**ACTION ITEM:** Copy each entry below exactly.

**PROVIDED MATERIAL:**
##########

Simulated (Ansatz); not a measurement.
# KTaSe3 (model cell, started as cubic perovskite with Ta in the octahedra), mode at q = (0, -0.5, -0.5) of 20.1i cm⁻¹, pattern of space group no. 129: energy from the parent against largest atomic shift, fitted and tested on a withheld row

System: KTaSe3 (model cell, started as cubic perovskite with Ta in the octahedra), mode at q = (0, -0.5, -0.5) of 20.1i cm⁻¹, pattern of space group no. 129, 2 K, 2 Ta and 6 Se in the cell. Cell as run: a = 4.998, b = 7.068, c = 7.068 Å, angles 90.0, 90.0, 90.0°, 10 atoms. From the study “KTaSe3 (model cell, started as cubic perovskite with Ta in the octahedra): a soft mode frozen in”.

##########

**RESULT:**
Simulated (Ansatz); not a measurement.
# KTaSe3 (model cell, started as cubic perovskite with Ta in the octahedra), mode at q = (0, -0.5, -0.5) of 20.1i cm⁻¹, pattern of space group no. 129: energy from the parent against largest atomic shift, fitted and tested on a withheld row

System: KTaSe3 (model cell, started as cubic perovskite with Ta in the octahedra), mode at q = (0, -0.5, -0.5) of 20.1i cm⁻¹, pattern of space group no. 129, 2 K, 2 Ta and 6 Se in the cell. Cell as run: a = 4.998, b = 7.068, c = 7.068 Å, angles 90.0, 90.0, 90.0°, 10 atoms. From the study “KTaSe3 (model cell, started as cubic perovskite with Ta in the octahedra): a soft mode frozen in”.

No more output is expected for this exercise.